■ Work request:
Transcribe the full listing, keeping every word as it stands.

---+---
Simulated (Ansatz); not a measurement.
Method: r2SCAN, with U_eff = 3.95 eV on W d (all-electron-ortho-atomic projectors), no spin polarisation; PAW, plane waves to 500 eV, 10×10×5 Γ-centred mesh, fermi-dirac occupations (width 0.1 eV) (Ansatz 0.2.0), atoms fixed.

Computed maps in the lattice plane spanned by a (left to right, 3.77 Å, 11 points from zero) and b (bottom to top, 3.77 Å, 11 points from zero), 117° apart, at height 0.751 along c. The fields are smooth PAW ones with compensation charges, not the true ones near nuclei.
---+---

■ Result:
Simulated (Ansatz); not a measurement.
Method: r2SCAN, with U_eff = 3.95 eV on W d (all-electron-ortho-atomic projectors), no spin polarisation; PAW, plane waves to 500 eV, 10×10×5 Γ-centred mesh, fermi-dirac occupations (width 0.1 eV) (Ansatz 0.2.0), atoms fixed.

Computed maps in the lattice plane spanned by a (left to right, 3.77 Å, 11 points from zero) and b (bottom to top, 3.77 Å, 11 points from zero), 117° apart, at height 0.751 along c. The fields are smooth PAW ones with compensation charges, not the true ones near nuclei.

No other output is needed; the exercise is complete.